Assigned task ▸ A full, exact copy of the records below is the required answer.

═════ Recorded information

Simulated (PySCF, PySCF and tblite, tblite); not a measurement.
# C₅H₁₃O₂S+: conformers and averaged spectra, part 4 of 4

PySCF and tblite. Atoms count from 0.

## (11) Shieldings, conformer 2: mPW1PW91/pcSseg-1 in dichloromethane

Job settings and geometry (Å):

══════════

Task response ▸
Simulated (PySCF, PySCF and tblite, tblite); not a measurement.
# C₅H₁₃O₂S+: conformers and averaged spectra, part 4 of 4

PySCF and tblite. Atoms count from 0.

## (11) Shieldings, conformer 2: mPW1PW91/pcSseg-1 in dichloromethane

Job settings and geometry (Å):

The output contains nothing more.